**Data excerpts**
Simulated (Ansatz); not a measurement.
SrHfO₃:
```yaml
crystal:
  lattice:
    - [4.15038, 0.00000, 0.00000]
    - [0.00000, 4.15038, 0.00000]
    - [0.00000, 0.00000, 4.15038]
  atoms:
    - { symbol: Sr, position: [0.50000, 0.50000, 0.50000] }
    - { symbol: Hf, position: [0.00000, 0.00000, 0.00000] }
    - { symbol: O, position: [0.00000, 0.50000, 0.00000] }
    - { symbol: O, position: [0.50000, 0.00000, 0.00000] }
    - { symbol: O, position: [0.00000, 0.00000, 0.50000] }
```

**Required action**
Send back the complete listing, identical to the original in every line.

**Your solution**
Simulated (Ansatz); not a measurement.
SrHfO₃:
```yaml
crystal:
  lattice:
    - [4.15038, 0.00000, 0.00000]
    - [0.00000, 4.15038, 0.00000]
    - [0.00000, 0.00000, 4.15038]
  atoms:
    - { symbol: Sr, position: [0.50000, 0.50000, 0.50000] }
    - { symbol: Hf, position: [0.00000, 0.00000, 0.00000] }
    - { symbol: O, position: [0.00000, 0.50000, 0.00000] }
    - { symbol: O, position: [0.50000, 0.00000, 0.00000] }
    - { symbol: O, position: [0.00000, 0.00000, 0.50000] }
```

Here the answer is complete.